— Assigned task —
Reproduce the data below line by line, from its first line to the line with "Energy of full", both included, and nothing past that point.

☆ ☆ ☆ ☆ ☆

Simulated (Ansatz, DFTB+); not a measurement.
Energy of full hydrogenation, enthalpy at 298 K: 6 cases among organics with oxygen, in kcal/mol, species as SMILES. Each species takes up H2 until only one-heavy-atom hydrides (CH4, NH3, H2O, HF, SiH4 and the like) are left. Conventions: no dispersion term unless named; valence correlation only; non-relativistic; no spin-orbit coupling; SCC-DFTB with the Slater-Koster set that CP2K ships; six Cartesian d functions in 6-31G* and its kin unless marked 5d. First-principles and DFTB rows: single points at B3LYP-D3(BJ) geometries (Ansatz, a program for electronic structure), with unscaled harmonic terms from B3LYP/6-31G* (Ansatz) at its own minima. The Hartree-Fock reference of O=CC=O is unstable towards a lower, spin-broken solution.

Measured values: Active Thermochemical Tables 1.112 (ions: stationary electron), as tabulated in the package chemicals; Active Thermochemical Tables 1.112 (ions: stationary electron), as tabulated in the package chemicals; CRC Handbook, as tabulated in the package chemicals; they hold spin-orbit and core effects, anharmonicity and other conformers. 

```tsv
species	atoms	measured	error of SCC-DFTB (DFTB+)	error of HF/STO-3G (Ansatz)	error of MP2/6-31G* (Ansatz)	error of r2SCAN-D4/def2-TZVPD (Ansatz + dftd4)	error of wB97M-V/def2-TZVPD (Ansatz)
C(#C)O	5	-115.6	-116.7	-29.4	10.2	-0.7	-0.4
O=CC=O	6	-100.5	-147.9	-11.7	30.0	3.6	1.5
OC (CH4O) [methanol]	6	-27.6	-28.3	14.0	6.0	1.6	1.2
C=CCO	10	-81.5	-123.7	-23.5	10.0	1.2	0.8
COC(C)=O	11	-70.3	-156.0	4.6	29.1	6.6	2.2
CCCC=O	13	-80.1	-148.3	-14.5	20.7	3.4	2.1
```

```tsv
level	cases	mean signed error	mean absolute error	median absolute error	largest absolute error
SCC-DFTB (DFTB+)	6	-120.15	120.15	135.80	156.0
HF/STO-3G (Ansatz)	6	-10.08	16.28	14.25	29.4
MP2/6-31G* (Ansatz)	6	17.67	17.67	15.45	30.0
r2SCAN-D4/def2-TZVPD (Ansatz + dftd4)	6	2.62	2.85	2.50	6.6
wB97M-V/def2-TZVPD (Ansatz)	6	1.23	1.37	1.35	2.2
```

☆ ☆ ☆ ☆ ☆

— Exercise solution —
Simulated (Ansatz, DFTB+); not a measurement.
Energy of full hydrogenation, enthalpy at 298 K: 6 cases among organics with oxygen, in kcal/mol, species as SMILES. Each species takes up H2 until only one-heavy-atom hydrides (CH4, NH3, H2O, HF, SiH4 and the like) are left. Conventions: no dispersion term unless named; valence correlation only; non-relativistic; no spin-orbit coupling; SCC-DFTB with the Slater-Koster set that CP2K ships; six Cartesian d functions in 6-31G* and its kin unless marked 5d. First-principles and DFTB rows: single points at B3LYP-D3(BJ) geometries (Ansatz, a program for electronic structure), with unscaled harmonic terms from B3LYP/6-31G* (Ansatz) at its own minima. The Hartree-Fock reference of O=CC=O is unstable towards a lower, spin-broken solution.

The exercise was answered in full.